RECORDED INFORMATION.
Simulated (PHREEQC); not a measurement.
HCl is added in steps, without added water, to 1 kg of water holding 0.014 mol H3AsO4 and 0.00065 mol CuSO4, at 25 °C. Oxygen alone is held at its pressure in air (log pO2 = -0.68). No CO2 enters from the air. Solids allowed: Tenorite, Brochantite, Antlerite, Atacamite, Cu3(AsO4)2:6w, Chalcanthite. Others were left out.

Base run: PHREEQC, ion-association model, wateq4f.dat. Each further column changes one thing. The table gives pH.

WORK ITEM. Copy out all of the lines above exactly.

ANSWER SPACE.
Simulated (PHREEQC); not a measurement.
HCl is added in steps, without added water, to 1 kg of water holding 0.014 mol H3AsO4 and 0.00065 mol CuSO4, at 25 °C. Oxygen alone is held at its pressure in air (log pO2 = -0.68). No CO2 enters from the air. Solids allowed: Tenorite, Brochantite, Antlerite, Atacamite, Cu3(AsO4)2:6w, Chalcanthite. Others were left out.

Base run: PHREEQC, ion-association model, wateq4f.dat. Each further column changes one thing. The table gives pH.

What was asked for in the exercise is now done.